**WORK TASK**
Return every line of the listing below, unchanged, from its first line to the line holding "Solution. At x", that line included.

**DATA RECORDS**
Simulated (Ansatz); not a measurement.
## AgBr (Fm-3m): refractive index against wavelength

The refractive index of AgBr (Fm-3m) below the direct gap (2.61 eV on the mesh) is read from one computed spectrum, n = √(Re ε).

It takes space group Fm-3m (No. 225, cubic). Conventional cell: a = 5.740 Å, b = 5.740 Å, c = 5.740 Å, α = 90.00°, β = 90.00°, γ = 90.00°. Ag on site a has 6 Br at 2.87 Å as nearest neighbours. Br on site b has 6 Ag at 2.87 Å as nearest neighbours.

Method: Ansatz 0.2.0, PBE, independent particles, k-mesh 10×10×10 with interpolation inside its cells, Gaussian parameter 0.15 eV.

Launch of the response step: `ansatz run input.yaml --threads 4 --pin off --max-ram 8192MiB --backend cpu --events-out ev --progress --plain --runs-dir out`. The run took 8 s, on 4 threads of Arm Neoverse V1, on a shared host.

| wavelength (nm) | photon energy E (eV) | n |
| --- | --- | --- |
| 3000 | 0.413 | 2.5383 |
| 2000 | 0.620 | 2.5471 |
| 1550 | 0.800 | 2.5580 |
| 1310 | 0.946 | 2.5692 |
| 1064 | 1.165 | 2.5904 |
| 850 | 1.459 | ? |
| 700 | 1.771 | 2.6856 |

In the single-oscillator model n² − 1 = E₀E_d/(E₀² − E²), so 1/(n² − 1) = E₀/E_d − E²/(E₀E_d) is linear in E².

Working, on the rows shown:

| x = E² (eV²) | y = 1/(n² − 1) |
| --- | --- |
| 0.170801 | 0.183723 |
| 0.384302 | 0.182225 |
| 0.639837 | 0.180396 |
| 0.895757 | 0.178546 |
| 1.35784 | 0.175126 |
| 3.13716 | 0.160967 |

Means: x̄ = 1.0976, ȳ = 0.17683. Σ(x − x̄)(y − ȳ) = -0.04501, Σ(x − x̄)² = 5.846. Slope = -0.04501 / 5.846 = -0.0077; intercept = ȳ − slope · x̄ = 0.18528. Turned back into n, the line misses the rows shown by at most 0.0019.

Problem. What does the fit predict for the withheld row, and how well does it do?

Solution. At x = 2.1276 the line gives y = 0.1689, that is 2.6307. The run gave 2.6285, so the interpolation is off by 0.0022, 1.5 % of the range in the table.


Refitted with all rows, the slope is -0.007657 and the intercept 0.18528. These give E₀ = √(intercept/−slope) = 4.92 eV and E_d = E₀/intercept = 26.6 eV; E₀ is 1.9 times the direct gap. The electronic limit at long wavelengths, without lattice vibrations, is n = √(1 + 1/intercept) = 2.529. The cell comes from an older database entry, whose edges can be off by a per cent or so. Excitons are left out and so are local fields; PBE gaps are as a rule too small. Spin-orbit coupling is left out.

**EXERCISE RESULT**
Simulated (Ansatz); not a measurement.
## AgBr (Fm-3m): refractive index against wavelength

The refractive index of AgBr (Fm-3m) below the direct gap (2.61 eV on the mesh) is read from one computed spectrum, n = √(Re ε).

It takes space group Fm-3m (No. 225, cubic). Conventional cell: a = 5.740 Å, b = 5.740 Å, c = 5.740 Å, α = 90.00°, β = 90.00°, γ = 90.00°. Ag on site a has 6 Br at 2.87 Å as nearest neighbours. Br on site b has 6 Ag at 2.87 Å as nearest neighbours.

Method: Ansatz 0.2.0, PBE, independent particles, k-mesh 10×10×10 with interpolation inside its cells, Gaussian parameter 0.15 eV.

Launch of the response step: `ansatz run input.yaml --threads 4 --pin off --max-ram 8192MiB --backend cpu --events-out ev --progress --plain --runs-dir out`. The run took 8 s, on 4 threads of Arm Neoverse V1, on a shared host.

| wavelength (nm) | photon energy E (eV) | n |
| --- | --- | --- |
| 3000 | 0.413 | 2.5383 |
| 2000 | 0.620 | 2.5471 |
| 1550 | 0.800 | 2.5580 |
| 1310 | 0.946 | 2.5692 |
| 1064 | 1.165 | 2.5904 |
| 850 | 1.459 | ? |
| 700 | 1.771 | 2.6856 |

In the single-oscillator model n² − 1 = E₀E_d/(E₀² − E²), so 1/(n² − 1) = E₀/E_d − E²/(E₀E_d) is linear in E².

Working, on the rows shown:

| x = E² (eV²) | y = 1/(n² − 1) |
| --- | --- |
| 0.170801 | 0.183723 |
| 0.384302 | 0.182225 |
| 0.639837 | 0.180396 |
| 0.895757 | 0.178546 |
| 1.35784 | 0.175126 |
| 3.13716 | 0.160967 |

Means: x̄ = 1.0976, ȳ = 0.17683. Σ(x − x̄)(y − ȳ) = -0.04501, Σ(x − x̄)² = 5.846. Slope = -0.04501 / 5.846 = -0.0077; intercept = ȳ − slope · x̄ = 0.18528. Turned back into n, the line misses the rows shown by at most 0.0019.

Problem. What does the fit predict for the withheld row, and how well does it do?

Solution. At x = 2.1276 the line gives y = 0.1689, that is 2.6307. The run gave 2.6285, so the interpolation is off by 0.0022, 1.5 % of the range in the table.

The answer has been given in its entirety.